• Work order
All of the data below should be output exactly as given.

------------------------------------

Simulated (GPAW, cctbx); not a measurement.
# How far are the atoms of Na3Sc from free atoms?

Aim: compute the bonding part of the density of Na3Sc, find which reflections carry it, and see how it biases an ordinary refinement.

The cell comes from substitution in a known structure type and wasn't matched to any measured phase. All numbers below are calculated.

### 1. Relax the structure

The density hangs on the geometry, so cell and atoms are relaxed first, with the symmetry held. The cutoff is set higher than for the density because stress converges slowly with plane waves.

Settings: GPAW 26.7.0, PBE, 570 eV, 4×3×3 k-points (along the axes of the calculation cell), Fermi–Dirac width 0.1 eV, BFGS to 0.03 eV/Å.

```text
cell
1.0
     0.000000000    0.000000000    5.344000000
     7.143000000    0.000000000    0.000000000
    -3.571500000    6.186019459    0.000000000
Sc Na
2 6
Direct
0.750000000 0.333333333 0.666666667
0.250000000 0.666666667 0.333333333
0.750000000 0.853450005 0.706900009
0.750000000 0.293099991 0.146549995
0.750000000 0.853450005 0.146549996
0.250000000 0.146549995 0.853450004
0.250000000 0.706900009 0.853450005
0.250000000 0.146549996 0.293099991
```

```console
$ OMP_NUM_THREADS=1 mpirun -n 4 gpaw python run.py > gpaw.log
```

------------------------------------

• Exercise result
Simulated (GPAW, cctbx); not a measurement.
# How far are the atoms of Na3Sc from free atoms?

Aim: compute the bonding part of the density of Na3Sc, find which reflections carry it, and see how it biases an ordinary refinement.

The cell comes from substitution in a known structure type and wasn't matched to any measured phase. All numbers below are calculated.

### 1. Relax the structure

The density hangs on the geometry, so cell and atoms are relaxed first, with the symmetry held. The cutoff is set higher than for the density because stress converges slowly with plane waves.

Settings: GPAW 26.7.0, PBE, 570 eV, 4×3×3 k-points (along the axes of the calculation cell), Fermi–Dirac width 0.1 eV, BFGS to 0.03 eV/Å.

```text
cell
1.0
     0.000000000    0.000000000    5.344000000
     7.143000000    0.000000000    0.000000000
    -3.571500000    6.186019459    0.000000000
Sc Na
2 6
Direct
0.750000000 0.333333333 0.666666667
0.250000000 0.666666667 0.333333333
0.750000000 0.853450005 0.706900009
0.750000000 0.293099991 0.146549995
0.750000000 0.853450005 0.146549996
0.250000000 0.146549995 0.853450004
0.250000000 0.706900009 0.853450005
0.250000000 0.146549996 0.293099991
```

```console
$ OMP_NUM_THREADS=1 mpirun -n 4 gpaw python run.py > gpaw.log
```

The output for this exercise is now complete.